Record excerpts:
┌──

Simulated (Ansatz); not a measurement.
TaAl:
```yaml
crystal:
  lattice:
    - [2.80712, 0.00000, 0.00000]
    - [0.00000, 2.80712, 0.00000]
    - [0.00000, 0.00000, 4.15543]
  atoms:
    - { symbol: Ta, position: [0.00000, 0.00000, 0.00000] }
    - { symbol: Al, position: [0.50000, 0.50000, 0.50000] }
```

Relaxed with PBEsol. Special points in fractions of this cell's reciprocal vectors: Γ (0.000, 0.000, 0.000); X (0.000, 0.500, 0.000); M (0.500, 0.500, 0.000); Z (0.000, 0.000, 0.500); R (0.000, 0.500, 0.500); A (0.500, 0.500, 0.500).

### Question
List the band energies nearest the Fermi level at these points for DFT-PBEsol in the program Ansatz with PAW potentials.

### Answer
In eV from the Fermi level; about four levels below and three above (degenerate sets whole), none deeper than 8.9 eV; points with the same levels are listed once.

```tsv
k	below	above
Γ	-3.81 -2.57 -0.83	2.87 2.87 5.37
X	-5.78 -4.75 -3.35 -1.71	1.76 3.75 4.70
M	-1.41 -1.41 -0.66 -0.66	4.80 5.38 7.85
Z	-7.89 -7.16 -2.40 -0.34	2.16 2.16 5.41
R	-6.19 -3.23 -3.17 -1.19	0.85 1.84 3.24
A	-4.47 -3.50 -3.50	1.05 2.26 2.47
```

└──

Action item: Repeat exactly the lines above, starting with the first line of the records and finishing with the line holding "### Question". Add no other line.

Written response:
Simulated (Ansatz); not a measurement.
TaAl:
```yaml
crystal:
  lattice:
    - [2.80712, 0.00000, 0.00000]
    - [0.00000, 2.80712, 0.00000]
    - [0.00000, 0.00000, 4.15543]
  atoms:
    - { symbol: Ta, position: [0.00000, 0.00000, 0.00000] }
    - { symbol: Al, position: [0.50000, 0.50000, 0.50000] }
```

Relaxed with PBEsol. Special points in fractions of this cell's reciprocal vectors: Γ (0.000, 0.000, 0.000); X (0.000, 0.500, 0.000); M (0.500, 0.500, 0.000); Z (0.000, 0.000, 0.500); R (0.000, 0.500, 0.500); A (0.500, 0.500, 0.500).

### Question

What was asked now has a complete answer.